> [Data under study]
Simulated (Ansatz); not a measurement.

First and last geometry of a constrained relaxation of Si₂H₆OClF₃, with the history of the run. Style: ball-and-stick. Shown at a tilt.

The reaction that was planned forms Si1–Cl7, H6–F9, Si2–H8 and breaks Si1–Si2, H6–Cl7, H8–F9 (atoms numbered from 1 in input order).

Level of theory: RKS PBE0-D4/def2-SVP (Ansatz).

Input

> [Work task]
Up to and including the line with "Level of theory: RKS", repeat the entries exactly, beginning at their first line.

> [Your solution]
Simulated (Ansatz); not a measurement.

First and last geometry of a constrained relaxation of Si₂H₆OClF₃, with the history of the run. Style: ball-and-stick. Shown at a tilt.

The reaction that was planned forms Si1–Cl7, H6–F9, Si2–H8 and breaks Si1–Si2, H6–Cl7, H8–F9 (atoms numbered from 1 in input order).

Level of theory: RKS PBE0-D4/def2-SVP (Ansatz).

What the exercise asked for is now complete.